◆ ◆ ◆

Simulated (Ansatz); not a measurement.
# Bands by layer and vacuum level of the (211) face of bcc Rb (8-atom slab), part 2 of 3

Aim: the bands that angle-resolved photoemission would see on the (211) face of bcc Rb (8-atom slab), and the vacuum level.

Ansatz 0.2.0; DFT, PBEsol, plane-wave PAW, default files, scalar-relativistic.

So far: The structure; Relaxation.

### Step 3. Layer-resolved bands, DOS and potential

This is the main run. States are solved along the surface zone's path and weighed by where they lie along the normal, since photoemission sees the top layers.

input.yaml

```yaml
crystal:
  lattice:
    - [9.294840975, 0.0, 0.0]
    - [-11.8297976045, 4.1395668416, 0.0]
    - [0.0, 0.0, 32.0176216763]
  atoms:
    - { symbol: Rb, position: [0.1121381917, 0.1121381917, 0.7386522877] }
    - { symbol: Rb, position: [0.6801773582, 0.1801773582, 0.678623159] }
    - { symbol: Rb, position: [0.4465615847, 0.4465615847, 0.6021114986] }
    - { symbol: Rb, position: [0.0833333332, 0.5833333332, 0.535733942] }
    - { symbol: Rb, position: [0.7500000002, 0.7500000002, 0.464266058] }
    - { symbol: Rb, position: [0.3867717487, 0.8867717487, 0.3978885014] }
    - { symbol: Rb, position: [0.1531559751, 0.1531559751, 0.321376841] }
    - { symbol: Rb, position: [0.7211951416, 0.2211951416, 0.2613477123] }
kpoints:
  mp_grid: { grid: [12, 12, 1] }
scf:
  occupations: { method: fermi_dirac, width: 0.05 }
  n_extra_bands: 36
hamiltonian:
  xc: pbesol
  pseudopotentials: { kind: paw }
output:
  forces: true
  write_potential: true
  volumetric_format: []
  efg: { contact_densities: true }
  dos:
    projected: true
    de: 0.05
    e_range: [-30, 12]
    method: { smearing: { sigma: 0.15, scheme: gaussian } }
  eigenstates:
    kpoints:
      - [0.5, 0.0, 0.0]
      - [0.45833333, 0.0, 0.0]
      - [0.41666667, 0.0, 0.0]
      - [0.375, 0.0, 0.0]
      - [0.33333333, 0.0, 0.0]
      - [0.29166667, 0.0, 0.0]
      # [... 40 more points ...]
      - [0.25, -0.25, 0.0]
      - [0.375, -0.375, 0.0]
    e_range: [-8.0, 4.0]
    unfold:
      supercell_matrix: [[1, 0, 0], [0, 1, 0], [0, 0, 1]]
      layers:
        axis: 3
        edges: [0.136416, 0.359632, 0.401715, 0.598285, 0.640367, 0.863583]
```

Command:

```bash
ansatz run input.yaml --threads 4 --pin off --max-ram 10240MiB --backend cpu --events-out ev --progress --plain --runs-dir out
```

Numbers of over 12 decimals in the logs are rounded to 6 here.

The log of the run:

◆ ◆ ◆

# [TASK ITEM]
Copy exactly the lines above, starting at the opening line and finishing at the line in which "### Step 3." occurs.

# [PROBLEM SOLUTION]
Simulated (Ansatz); not a measurement.
# Bands by layer and vacuum level of the (211) face of bcc Rb (8-atom slab), part 2 of 3

Aim: the bands that angle-resolved photoemission would see on the (211) face of bcc Rb (8-atom slab), and the vacuum level.

Ansatz 0.2.0; DFT, PBEsol, plane-wave PAW, default files, scalar-relativistic.

So far: The structure; Relaxation.

### Step 3. Layer-resolved bands, DOS and potential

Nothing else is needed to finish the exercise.